☆ ☆ ☆

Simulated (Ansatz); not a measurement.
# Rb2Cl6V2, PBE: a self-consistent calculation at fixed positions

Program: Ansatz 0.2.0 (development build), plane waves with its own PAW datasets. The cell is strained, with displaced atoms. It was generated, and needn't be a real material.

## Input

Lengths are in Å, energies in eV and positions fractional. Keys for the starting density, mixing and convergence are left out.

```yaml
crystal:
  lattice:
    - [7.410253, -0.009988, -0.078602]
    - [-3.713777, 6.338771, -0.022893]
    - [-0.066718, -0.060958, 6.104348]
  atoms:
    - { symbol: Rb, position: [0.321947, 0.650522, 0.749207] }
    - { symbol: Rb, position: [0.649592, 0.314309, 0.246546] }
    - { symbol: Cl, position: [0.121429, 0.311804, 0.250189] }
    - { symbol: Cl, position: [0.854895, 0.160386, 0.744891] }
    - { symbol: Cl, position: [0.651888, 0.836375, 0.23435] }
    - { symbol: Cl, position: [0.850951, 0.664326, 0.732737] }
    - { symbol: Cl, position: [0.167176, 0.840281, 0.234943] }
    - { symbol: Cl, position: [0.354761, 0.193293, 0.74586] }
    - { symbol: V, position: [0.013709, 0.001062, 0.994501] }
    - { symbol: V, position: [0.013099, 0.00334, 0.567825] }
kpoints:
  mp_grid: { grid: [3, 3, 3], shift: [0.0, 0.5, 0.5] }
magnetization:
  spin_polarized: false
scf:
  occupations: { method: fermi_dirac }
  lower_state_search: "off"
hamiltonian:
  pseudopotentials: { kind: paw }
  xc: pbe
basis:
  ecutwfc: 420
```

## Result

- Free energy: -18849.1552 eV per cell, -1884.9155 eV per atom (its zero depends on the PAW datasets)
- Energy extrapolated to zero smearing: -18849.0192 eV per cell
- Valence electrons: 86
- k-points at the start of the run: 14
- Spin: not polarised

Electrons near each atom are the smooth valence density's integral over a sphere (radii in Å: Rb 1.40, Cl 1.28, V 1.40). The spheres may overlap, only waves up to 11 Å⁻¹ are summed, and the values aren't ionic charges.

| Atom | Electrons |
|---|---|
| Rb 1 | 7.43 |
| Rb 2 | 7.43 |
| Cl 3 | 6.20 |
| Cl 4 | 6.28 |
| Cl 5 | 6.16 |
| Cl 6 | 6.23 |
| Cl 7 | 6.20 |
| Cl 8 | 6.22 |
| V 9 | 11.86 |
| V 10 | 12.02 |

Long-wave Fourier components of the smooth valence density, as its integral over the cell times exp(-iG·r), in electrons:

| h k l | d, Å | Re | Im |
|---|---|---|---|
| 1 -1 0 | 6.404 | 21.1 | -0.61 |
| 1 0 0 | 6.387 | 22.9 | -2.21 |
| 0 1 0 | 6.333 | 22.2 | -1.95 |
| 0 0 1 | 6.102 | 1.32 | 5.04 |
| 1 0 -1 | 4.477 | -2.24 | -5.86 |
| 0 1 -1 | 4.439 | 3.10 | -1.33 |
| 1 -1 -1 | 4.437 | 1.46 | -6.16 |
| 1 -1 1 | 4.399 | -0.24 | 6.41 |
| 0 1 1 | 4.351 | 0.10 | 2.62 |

☆ ☆ ☆

[Task item] From the data above, return every line from the line that has "Cl 5 | 6.16 |" up to and including the line that has "-0.24 | 6.41 |", exactly.

[Response box]
| Cl 5 | 6.16 |
| Cl 6 | 6.23 |
| Cl 7 | 6.20 |
| Cl 8 | 6.22 |
| V 9 | 11.86 |
| V 10 | 12.02 |

Long-wave Fourier components of the smooth valence density, as its integral over the cell times exp(-iG·r), in electrons:

| h k l | d, Å | Re | Im |
|---|---|---|---|
| 1 -1 0 | 6.404 | 21.1 | -0.61 |
| 1 0 0 | 6.387 | 22.9 | -2.21 |
| 0 1 0 | 6.333 | 22.2 | -1.95 |
| 0 0 1 | 6.102 | 1.32 | 5.04 |
| 1 0 -1 | 4.477 | -2.24 | -5.86 |
| 0 1 -1 | 4.439 | 3.10 | -1.33 |
| 1 -1 -1 | 4.437 | 1.46 | -6.16 |
| 1 -1 1 | 4.399 | -0.24 | 6.41 |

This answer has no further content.